Assigned task:
Each line of the material, from the first through the one containing "The atoms are", is to be written out exactly.

===== Extracted information
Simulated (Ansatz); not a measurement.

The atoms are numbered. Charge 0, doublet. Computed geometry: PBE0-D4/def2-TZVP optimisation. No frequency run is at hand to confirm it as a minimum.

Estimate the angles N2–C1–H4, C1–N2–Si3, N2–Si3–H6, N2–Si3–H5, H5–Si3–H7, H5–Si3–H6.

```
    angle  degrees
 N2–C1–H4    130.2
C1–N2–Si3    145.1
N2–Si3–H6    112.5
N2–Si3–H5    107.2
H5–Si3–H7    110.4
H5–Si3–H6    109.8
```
==========

Exercise response:
Simulated (Ansatz); not a measurement.

The atoms are numbered. Charge 0, doublet. Computed geometry: PBE0-D4/def2-TZVP optimisation. No frequency run is at hand to confirm it as a minimum.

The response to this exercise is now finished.